━━━━━━━━━━

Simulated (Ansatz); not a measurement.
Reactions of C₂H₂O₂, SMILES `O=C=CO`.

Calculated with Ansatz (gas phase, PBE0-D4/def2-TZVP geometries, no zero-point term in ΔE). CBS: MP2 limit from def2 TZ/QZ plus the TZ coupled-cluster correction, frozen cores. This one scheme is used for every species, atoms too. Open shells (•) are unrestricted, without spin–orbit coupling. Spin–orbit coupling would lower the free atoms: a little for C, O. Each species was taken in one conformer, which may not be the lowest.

━━━━━━━━━━

Exercise: Transcribe the data exactly.

Expected answer:
Simulated (Ansatz); not a measurement.
Reactions of C₂H₂O₂, SMILES `O=C=CO`.

Calculated with Ansatz (gas phase, PBE0-D4/def2-TZVP geometries, no zero-point term in ΔE). CBS: MP2 limit from def2 TZ/QZ plus the TZ coupled-cluster correction, frozen cores. This one scheme is used for every species, atoms too. Open shells (•) are unrestricted, without spin–orbit coupling. Spin–orbit coupling would lower the free atoms: a little for C, O. Each species was taken in one conformer, which may not be the lowest.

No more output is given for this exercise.